=== Data extract ===
+ + + + + + +
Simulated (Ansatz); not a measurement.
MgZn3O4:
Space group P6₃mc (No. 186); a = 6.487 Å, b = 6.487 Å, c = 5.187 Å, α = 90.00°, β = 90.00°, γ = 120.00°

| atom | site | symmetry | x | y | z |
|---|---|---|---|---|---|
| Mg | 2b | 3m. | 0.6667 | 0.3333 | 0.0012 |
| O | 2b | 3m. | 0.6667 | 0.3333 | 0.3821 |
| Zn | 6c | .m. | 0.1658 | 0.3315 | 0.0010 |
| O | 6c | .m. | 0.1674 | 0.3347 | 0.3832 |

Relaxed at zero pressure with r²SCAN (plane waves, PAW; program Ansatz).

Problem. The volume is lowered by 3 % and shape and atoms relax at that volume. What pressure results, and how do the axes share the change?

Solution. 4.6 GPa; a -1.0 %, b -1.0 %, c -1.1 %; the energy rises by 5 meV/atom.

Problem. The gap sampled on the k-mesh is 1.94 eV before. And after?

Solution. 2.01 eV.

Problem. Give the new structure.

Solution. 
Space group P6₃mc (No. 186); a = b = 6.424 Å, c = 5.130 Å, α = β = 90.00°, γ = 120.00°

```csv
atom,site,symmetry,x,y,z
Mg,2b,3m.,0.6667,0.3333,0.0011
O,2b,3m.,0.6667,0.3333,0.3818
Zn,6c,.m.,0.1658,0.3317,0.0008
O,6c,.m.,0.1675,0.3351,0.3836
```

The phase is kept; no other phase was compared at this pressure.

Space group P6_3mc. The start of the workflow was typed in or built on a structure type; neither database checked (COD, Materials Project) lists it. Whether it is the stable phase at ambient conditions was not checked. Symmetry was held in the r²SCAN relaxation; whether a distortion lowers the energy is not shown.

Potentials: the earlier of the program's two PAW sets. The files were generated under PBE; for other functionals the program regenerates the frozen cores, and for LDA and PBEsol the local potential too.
+ + + + + + +

Take the entries above and copy them exactly from the first line through the line with "The phase is"; leave out every line after it.

Simulated (Ansatz); not a measurement.
MgZn3O4:
Space group P6₃mc (No. 186); a = 6.487 Å, b = 6.487 Å, c = 5.187 Å, α = 90.00°, β = 90.00°, γ = 120.00°

| atom | site | symmetry | x | y | z |
|---|---|---|---|---|---|
| Mg | 2b | 3m. | 0.6667 | 0.3333 | 0.0012 |
| O | 2b | 3m. | 0.6667 | 0.3333 | 0.3821 |
| Zn | 6c | .m. | 0.1658 | 0.3315 | 0.0010 |
| O | 6c | .m. | 0.1674 | 0.3347 | 0.3832 |

Relaxed at zero pressure with r²SCAN (plane waves, PAW; program Ansatz).

Problem. The volume is lowered by 3 % and shape and atoms relax at that volume. What pressure results, and how do the axes share the change?

Solution. 4.6 GPa; a -1.0 %, b -1.0 %, c -1.1 %; the energy rises by 5 meV/atom.

Problem. The gap sampled on the k-mesh is 1.94 eV before. And after?

Solution. 2.01 eV.

Problem. Give the new structure.

Solution. 
Space group P6₃mc (No. 186); a = b = 6.424 Å, c = 5.130 Å, α = β = 90.00°, γ = 120.00°

```csv
atom,site,symmetry,x,y,z
Mg,2b,3m.,0.6667,0.3333,0.0011
O,2b,3m.,0.6667,0.3333,0.3818
Zn,6c,.m.,0.1658,0.3317,0.0008
O,6c,.m.,0.1675,0.3351,0.3836
```

The phase is kept; no other phase was compared at this pressure.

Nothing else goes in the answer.